◆ ◆ ◆ ◆ ◆
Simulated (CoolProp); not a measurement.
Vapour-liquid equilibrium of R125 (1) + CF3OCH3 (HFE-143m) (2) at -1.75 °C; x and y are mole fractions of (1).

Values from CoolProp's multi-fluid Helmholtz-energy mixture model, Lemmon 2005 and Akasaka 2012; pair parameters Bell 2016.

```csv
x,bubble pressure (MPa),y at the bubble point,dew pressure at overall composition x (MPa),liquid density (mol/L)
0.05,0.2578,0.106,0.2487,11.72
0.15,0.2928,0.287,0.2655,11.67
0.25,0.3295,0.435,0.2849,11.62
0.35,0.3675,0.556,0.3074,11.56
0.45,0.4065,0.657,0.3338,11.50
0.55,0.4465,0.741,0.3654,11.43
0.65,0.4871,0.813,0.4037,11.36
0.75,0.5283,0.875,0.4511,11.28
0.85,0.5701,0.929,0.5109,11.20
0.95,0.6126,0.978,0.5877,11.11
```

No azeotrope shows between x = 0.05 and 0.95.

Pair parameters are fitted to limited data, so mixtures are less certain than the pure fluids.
◆ ◆ ◆ ◆ ◆

▸ **WORK TASK**
Every entry above should be transcribed exactly as it appears.

▸ **ANSWER AREA**
Simulated (CoolProp); not a measurement.
Vapour-liquid equilibrium of R125 (1) + CF3OCH3 (HFE-143m) (2) at -1.75 °C; x and y are mole fractions of (1).

Values from CoolProp's multi-fluid Helmholtz-energy mixture model, Lemmon 2005 and Akasaka 2012; pair parameters Bell 2016.

```csv
x,bubble pressure (MPa),y at the bubble point,dew pressure at overall composition x (MPa),liquid density (mol/L)
0.05,0.2578,0.106,0.2487,11.72
0.15,0.2928,0.287,0.2655,11.67
0.25,0.3295,0.435,0.2849,11.62
0.35,0.3675,0.556,0.3074,11.56
0.45,0.4065,0.657,0.3338,11.50
0.55,0.4465,0.741,0.3654,11.43
0.65,0.4871,0.813,0.4037,11.36
0.75,0.5283,0.875,0.4511,11.28
0.85,0.5701,0.929,0.5109,11.20
0.95,0.6126,0.978,0.5877,11.11
```

No azeotrope shows between x = 0.05 and 0.95.

Pair parameters are fitted to limited data, so mixtures are less certain than the pure fluids.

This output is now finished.